The line that contains "OSZICAR of a" marks the end: retype the data below exactly from its first line through that line.

[Start of section]
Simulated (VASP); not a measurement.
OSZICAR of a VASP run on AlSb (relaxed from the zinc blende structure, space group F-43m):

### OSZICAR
[End of section]

• [TASK OUTPUT]
Simulated (VASP); not a measurement.
OSZICAR of a VASP run on AlSb (relaxed from the zinc blende structure, space group F-43m):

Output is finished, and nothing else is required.